The entries underneath need to be duplicated exactly, with none omitted.

[Start of Attachment]

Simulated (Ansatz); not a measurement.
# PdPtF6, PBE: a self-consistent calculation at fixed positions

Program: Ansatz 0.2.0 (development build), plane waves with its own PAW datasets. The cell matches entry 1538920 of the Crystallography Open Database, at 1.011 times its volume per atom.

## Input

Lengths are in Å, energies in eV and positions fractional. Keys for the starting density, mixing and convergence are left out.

[End of Attachment]

### [Task response]
Simulated (Ansatz); not a measurement.
# PdPtF6, PBE: a self-consistent calculation at fixed positions

Program: Ansatz 0.2.0 (development build), plane waves with its own PAW datasets. The cell matches entry 1538920 of the Crystallography Open Database, at 1.011 times its volume per atom.

## Input

Lengths are in Å, energies in eV and positions fractional. Keys for the starting density, mixing and convergence are left out.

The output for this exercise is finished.